----------------
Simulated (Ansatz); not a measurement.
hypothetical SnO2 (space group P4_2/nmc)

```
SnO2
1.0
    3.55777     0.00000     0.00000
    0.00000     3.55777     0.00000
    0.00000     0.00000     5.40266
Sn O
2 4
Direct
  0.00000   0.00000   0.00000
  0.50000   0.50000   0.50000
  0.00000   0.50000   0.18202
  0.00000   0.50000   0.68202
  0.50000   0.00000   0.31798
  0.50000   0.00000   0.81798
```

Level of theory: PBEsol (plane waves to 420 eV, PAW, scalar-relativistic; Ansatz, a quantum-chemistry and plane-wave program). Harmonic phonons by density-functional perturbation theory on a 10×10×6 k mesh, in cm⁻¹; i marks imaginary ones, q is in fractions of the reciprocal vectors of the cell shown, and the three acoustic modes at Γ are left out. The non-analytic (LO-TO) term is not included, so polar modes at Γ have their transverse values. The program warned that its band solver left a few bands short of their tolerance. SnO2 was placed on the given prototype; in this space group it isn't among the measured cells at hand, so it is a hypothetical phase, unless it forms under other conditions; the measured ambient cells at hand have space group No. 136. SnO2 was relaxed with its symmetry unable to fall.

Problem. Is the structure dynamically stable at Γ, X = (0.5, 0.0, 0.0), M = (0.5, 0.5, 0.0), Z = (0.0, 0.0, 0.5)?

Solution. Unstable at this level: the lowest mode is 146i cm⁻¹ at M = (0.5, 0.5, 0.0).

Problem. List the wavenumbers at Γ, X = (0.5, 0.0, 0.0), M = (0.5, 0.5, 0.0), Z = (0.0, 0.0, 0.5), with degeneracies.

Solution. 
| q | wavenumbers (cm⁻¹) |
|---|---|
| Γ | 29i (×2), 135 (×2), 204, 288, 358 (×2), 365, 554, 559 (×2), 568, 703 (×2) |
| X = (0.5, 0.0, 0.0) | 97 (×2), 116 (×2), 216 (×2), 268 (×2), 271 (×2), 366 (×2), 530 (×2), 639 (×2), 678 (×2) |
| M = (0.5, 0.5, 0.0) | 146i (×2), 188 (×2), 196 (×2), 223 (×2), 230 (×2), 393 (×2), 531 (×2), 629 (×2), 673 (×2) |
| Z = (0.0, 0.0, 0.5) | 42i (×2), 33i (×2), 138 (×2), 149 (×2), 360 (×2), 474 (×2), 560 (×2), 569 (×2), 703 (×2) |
----------------

* ASSIGNMENT
Give back the entries above exactly as they are, from their first line through the line that contains "(×2), 678 (×2) |", both included, with nothing else.

* ANSWER SECTION
Simulated (Ansatz); not a measurement.
hypothetical SnO2 (space group P4_2/nmc)

```
SnO2
1.0
    3.55777     0.00000     0.00000
    0.00000     3.55777     0.00000
    0.00000     0.00000     5.40266
Sn O
2 4
Direct
  0.00000   0.00000   0.00000
  0.50000   0.50000   0.50000
  0.00000   0.50000   0.18202
  0.00000   0.50000   0.68202
  0.50000   0.00000   0.31798
  0.50000   0.00000   0.81798
```

Level of theory: PBEsol (plane waves to 420 eV, PAW, scalar-relativistic; Ansatz, a quantum-chemistry and plane-wave program). Harmonic phonons by density-functional perturbation theory on a 10×10×6 k mesh, in cm⁻¹; i marks imaginary ones, q is in fractions of the reciprocal vectors of the cell shown, and the three acoustic modes at Γ are left out. The non-analytic (LO-TO) term is not included, so polar modes at Γ have their transverse values. The program warned that its band solver left a few bands short of their tolerance. SnO2 was placed on the given prototype; in this space group it isn't among the measured cells at hand, so it is a hypothetical phase, unless it forms under other conditions; the measured ambient cells at hand have space group No. 136. SnO2 was relaxed with its symmetry unable to fall.

Problem. Is the structure dynamically stable at Γ, X = (0.5, 0.0, 0.0), M = (0.5, 0.5, 0.0), Z = (0.0, 0.0, 0.5)?

Solution. Unstable at this level: the lowest mode is 146i cm⁻¹ at M = (0.5, 0.5, 0.0).

Problem. List the wavenumbers at Γ, X = (0.5, 0.0, 0.0), M = (0.5, 0.5, 0.0), Z = (0.0, 0.0, 0.5), with degeneracies.

Solution. 
| q | wavenumbers (cm⁻¹) |
|---|---|
| Γ | 29i (×2), 135 (×2), 204, 288, 358 (×2), 365, 554, 559 (×2), 568, 703 (×2) |
| X = (0.5, 0.0, 0.0) | 97 (×2), 116 (×2), 216 (×2), 268 (×2), 271 (×2), 366 (×2), 530 (×2), 639 (×2), 678 (×2) |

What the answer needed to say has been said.